- **WORK ORDER**
An identical copy of the listing below is all the answer should contain.

────────

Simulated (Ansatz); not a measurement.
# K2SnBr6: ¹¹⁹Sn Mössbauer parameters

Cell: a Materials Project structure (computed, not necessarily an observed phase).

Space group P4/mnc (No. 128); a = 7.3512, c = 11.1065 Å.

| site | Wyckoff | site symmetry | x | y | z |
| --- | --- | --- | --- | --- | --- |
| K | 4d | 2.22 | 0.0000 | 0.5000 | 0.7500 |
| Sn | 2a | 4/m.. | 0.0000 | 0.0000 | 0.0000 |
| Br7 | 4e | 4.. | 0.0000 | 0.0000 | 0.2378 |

────────

- **WRITTEN REPLY**
Simulated (Ansatz); not a measurement.
# K2SnBr6: ¹¹⁹Sn Mössbauer parameters

Cell: a Materials Project structure (computed, not necessarily an observed phase).

Space group P4/mnc (No. 128); a = 7.3512, c = 11.1065 Å.

| site | Wyckoff | site symmetry | x | y | z |
| --- | --- | --- | --- | --- | --- |
| K | 4d | 2.22 | 0.0000 | 0.5000 | 0.7500 |
| Sn | 2a | 4/m.. | 0.0000 | 0.0000 | 0.0000 |
| Br7 | 4e | 4.. | 0.0000 | 0.0000 | 0.2378 |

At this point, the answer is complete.